§ §
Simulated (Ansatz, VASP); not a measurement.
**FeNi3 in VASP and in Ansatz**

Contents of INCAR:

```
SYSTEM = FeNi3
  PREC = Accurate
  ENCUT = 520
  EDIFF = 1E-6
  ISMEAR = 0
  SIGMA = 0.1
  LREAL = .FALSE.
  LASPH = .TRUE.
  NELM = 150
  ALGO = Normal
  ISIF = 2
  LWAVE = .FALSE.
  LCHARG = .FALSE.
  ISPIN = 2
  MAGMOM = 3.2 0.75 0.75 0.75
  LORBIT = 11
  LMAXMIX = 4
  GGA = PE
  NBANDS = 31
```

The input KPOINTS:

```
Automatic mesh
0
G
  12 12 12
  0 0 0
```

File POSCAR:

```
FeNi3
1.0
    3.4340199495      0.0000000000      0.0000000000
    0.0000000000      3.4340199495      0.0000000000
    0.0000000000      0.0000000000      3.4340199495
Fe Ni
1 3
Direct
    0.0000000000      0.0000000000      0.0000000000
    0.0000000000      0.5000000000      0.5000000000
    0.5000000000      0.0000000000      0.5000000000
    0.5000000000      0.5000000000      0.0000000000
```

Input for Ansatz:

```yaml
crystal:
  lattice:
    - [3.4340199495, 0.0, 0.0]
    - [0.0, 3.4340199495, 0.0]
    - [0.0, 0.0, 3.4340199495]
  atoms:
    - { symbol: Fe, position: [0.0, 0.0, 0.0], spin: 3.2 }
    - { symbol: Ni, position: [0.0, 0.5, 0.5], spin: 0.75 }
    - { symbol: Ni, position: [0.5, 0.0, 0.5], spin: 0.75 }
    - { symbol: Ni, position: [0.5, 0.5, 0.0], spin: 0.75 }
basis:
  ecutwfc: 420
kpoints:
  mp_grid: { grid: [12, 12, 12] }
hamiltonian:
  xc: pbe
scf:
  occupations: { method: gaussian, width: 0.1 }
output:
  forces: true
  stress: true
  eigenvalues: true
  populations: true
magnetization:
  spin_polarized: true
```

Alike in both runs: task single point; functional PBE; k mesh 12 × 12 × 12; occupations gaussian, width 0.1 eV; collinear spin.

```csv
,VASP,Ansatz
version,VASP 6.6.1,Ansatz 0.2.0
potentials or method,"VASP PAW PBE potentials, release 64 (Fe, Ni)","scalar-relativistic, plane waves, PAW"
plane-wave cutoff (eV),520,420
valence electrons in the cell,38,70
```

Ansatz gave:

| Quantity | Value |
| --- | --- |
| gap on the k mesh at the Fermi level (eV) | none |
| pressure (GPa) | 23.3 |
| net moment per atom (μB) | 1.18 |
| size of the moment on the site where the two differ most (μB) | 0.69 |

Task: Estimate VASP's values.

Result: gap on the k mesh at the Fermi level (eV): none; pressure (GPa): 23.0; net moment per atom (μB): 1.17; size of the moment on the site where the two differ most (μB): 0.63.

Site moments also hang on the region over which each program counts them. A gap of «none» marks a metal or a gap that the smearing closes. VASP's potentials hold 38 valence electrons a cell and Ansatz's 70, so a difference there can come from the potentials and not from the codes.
§ §

Above are the entries. Output exactly the lines beginning with the line that has "Task: Estimate VASP's values." and ending with the line that has "Result: gap on".

• _Written response_:
Task: Estimate VASP's values.

Result: gap on the k mesh at the Fermi level (eV): none; pressure (GPa): 23.0; net moment per atom (μB): 1.17; size of the moment on the site where the two differ most (μB): 0.63.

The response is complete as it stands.